▶ Assignment: Print out the full listing below, word for word.

::: Data extracts :::
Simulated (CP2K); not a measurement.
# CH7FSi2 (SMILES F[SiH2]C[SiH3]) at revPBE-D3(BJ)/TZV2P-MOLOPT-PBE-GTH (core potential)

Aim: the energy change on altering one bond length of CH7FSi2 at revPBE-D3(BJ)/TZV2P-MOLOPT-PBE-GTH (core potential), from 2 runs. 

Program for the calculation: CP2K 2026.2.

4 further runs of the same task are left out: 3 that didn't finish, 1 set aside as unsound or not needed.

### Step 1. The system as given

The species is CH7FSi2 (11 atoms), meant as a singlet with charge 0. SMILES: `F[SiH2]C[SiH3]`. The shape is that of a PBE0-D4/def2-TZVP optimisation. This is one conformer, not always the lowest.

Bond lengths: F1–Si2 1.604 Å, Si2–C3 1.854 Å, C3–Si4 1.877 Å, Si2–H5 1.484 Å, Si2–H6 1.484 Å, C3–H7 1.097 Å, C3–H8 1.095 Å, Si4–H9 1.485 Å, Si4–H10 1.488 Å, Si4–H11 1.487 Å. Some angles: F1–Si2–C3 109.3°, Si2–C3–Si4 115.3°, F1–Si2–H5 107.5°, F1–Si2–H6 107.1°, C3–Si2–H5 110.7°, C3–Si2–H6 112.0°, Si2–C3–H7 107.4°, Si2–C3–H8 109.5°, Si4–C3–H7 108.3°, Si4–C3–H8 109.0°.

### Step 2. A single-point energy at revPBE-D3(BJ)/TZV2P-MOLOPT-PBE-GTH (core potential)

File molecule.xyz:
:::

▶ Solution:
Simulated (CP2K); not a measurement.
# CH7FSi2 (SMILES F[SiH2]C[SiH3]) at revPBE-D3(BJ)/TZV2P-MOLOPT-PBE-GTH (core potential)

Aim: the energy change on altering one bond length of CH7FSi2 at revPBE-D3(BJ)/TZV2P-MOLOPT-PBE-GTH (core potential), from 2 runs. 

Program for the calculation: CP2K 2026.2.

4 further runs of the same task are left out: 3 that didn't finish, 1 set aside as unsound or not needed.

### Step 1. The system as given

The species is CH7FSi2 (11 atoms), meant as a singlet with charge 0. SMILES: `F[SiH2]C[SiH3]`. The shape is that of a PBE0-D4/def2-TZVP optimisation. This is one conformer, not always the lowest.

Bond lengths: F1–Si2 1.604 Å, Si2–C3 1.854 Å, C3–Si4 1.877 Å, Si2–H5 1.484 Å, Si2–H6 1.484 Å, C3–H7 1.097 Å, C3–H8 1.095 Å, Si4–H9 1.485 Å, Si4–H10 1.488 Å, Si4–H11 1.487 Å. Some angles: F1–Si2–C3 109.3°, Si2–C3–Si4 115.3°, F1–Si2–H5 107.5°, F1–Si2–H6 107.1°, C3–Si2–H5 110.7°, C3–Si2–H6 112.0°, Si2–C3–H7 107.4°, Si2–C3–H8 109.5°, Si4–C3–H7 108.3°, Si4–C3–H8 109.0°.

### Step 2. A single-point energy at revPBE-D3(BJ)/TZV2P-MOLOPT-PBE-GTH (core potential)

File molecule.xyz:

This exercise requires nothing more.